EXERCISE: Here the whole listing must be retyped exactly, with no line omitted.

SUPPLIED RECORDS:
Segment Open
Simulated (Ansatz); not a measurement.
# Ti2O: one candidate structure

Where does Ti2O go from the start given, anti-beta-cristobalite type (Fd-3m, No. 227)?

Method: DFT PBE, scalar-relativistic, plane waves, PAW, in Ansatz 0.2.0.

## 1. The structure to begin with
Segment Closed

RESPONSE AREA:
Simulated (Ansatz); not a measurement.
# Ti2O: one candidate structure

Where does Ti2O go from the start given, anti-beta-cristobalite type (Fd-3m, No. 227)?

Method: DFT PBE, scalar-relativistic, plane waves, PAW, in Ansatz 0.2.0.

## 1. The structure to begin with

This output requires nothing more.